**DATA TO EXAMINE**.
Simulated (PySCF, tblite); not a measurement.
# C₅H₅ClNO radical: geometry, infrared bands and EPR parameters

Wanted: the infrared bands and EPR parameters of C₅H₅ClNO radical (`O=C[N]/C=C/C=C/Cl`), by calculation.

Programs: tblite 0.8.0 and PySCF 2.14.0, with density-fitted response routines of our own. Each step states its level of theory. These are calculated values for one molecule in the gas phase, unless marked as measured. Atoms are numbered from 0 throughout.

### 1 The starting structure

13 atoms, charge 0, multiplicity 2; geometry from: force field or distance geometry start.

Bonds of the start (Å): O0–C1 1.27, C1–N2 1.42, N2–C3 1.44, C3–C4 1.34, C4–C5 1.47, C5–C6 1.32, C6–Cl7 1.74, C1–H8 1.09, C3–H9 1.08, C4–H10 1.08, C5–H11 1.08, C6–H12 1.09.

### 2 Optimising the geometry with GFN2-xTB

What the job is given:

**WORK ORDER**. Please restate the whole listing word for word.

**RESPONSE**.
Simulated (PySCF, tblite); not a measurement.
# C₅H₅ClNO radical: geometry, infrared bands and EPR parameters

Wanted: the infrared bands and EPR parameters of C₅H₅ClNO radical (`O=C[N]/C=C/C=C/Cl`), by calculation.

Programs: tblite 0.8.0 and PySCF 2.14.0, with density-fitted response routines of our own. Each step states its level of theory. These are calculated values for one molecule in the gas phase, unless marked as measured. Atoms are numbered from 0 throughout.

### 1 The starting structure

13 atoms, charge 0, multiplicity 2; geometry from: force field or distance geometry start.

Bonds of the start (Å): O0–C1 1.27, C1–N2 1.42, N2–C3 1.44, C3–C4 1.34, C4–C5 1.47, C5–C6 1.32, C6–Cl7 1.74, C1–H8 1.09, C3–H9 1.08, C4–H10 1.08, C5–H11 1.08, C6–H12 1.09.

### 2 Optimising the geometry with GFN2-xTB

What the job is given:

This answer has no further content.